Write out every line exactly, from the first line of the records below through the line that contains "Deformation: shear that".

### EXTRACTED MATERIAL
______________________________
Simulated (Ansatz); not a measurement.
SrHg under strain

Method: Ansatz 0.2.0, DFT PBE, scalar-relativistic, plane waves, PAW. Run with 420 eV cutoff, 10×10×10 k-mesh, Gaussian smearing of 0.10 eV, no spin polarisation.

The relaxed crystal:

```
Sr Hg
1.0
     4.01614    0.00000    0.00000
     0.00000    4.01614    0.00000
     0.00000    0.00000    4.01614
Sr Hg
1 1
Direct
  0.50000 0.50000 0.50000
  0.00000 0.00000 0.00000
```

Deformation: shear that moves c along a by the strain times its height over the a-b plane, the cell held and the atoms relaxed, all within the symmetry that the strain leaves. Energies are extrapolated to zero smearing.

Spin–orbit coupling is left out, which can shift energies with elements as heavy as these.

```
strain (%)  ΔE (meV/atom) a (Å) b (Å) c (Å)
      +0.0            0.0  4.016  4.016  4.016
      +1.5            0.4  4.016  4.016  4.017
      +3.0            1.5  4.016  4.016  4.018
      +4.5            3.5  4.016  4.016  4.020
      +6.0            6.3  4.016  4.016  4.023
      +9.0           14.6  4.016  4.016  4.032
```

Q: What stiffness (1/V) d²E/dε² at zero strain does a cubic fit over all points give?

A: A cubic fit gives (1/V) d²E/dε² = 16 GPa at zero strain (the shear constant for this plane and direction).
______________________________

### WRITTEN RESPONSE
Simulated (Ansatz); not a measurement.
SrHg under strain

Method: Ansatz 0.2.0, DFT PBE, scalar-relativistic, plane waves, PAW. Run with 420 eV cutoff, 10×10×10 k-mesh, Gaussian smearing of 0.10 eV, no spin polarisation.

The relaxed crystal:

```
Sr Hg
1.0
     4.01614    0.00000    0.00000
     0.00000    4.01614    0.00000
     0.00000    0.00000    4.01614
Sr Hg
1 1
Direct
  0.50000 0.50000 0.50000
  0.00000 0.00000 0.00000
```

Deformation: shear that moves c along a by the strain times its height over the a-b plane, the cell held and the atoms relaxed, all within the symmetry that the strain leaves. Energies are extrapolated to zero smearing.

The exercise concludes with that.